### [Action item]
Would you please copy the part of the material below that opens with the line containing "LuN, DFT, LDA, all-electron" and closes with the line containing "The cell was"? Copy it exactly, and only it.

### [Dataset content]
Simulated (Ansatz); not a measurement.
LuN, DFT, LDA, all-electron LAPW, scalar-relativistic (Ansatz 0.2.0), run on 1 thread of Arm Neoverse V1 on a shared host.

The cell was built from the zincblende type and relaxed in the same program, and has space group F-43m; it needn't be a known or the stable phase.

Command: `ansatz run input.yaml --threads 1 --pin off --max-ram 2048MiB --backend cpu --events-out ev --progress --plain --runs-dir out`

### [Worked solution]
LuN, DFT, LDA, all-electron LAPW, scalar-relativistic (Ansatz 0.2.0), run on 1 thread of Arm Neoverse V1 on a shared host.

The cell was built from the zincblende type and relaxed in the same program, and has space group F-43m; it needn't be a known or the stable phase.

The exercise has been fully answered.